* Source data *
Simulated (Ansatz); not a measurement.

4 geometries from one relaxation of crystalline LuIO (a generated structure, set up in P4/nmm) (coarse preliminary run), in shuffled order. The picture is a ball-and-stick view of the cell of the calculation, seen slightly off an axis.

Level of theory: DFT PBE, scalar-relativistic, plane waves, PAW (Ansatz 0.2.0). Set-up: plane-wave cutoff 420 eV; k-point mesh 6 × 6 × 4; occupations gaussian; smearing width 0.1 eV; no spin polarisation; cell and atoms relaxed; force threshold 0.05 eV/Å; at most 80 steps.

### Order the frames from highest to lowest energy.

* Work request *
Output all preceding records character for character.

* Task response *
Simulated (Ansatz); not a measurement.

4 geometries from one relaxation of crystalline LuIO (a generated structure, set up in P4/nmm) (coarse preliminary run), in shuffled order. The picture is a ball-and-stick view of the cell of the calculation, seen slightly off an axis.

Level of theory: DFT PBE, scalar-relativistic, plane waves, PAW (Ansatz 0.2.0). Set-up: plane-wave cutoff 420 eV; k-point mesh 6 × 6 × 4; occupations gaussian; smearing width 0.1 eV; no spin polarisation; cell and atoms relaxed; force threshold 0.05 eV/Å; at most 80 steps.

### Order the frames from highest to lowest energy.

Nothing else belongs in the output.